**Exercise**
An exact transcription of the lines below, from the first through the one containing "symmetry. What changes?", is the only output wanted.

**Material supplied**
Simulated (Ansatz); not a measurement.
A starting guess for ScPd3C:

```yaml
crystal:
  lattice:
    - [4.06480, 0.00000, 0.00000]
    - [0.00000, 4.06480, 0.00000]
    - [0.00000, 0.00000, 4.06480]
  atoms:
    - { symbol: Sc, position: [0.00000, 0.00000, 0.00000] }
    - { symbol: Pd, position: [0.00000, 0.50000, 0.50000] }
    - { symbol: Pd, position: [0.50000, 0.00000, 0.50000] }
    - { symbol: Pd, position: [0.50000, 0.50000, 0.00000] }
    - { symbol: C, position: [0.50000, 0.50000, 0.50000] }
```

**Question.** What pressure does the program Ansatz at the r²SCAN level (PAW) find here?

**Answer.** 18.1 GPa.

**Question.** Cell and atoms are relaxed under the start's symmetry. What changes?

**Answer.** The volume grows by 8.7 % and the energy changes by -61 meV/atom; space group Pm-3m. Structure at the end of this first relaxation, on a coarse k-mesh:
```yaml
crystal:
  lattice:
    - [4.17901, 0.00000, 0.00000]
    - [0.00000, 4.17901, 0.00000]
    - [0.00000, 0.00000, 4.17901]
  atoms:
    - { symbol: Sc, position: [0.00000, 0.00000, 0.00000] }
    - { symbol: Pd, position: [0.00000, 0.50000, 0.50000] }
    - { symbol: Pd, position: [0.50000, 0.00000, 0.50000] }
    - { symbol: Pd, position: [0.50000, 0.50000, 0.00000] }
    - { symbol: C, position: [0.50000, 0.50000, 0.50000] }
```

**Written response**
Simulated (Ansatz); not a measurement.
A starting guess for ScPd3C:

```yaml
crystal:
  lattice:
    - [4.06480, 0.00000, 0.00000]
    - [0.00000, 4.06480, 0.00000]
    - [0.00000, 0.00000, 4.06480]
  atoms:
    - { symbol: Sc, position: [0.00000, 0.00000, 0.00000] }
    - { symbol: Pd, position: [0.00000, 0.50000, 0.50000] }
    - { symbol: Pd, position: [0.50000, 0.00000, 0.50000] }
    - { symbol: Pd, position: [0.50000, 0.50000, 0.00000] }
    - { symbol: C, position: [0.50000, 0.50000, 0.50000] }
```

**Question.** What pressure does the program Ansatz at the r²SCAN level (PAW) find here?

**Answer.** 18.1 GPa.

**Question.** Cell and atoms are relaxed under the start's symmetry. What changes?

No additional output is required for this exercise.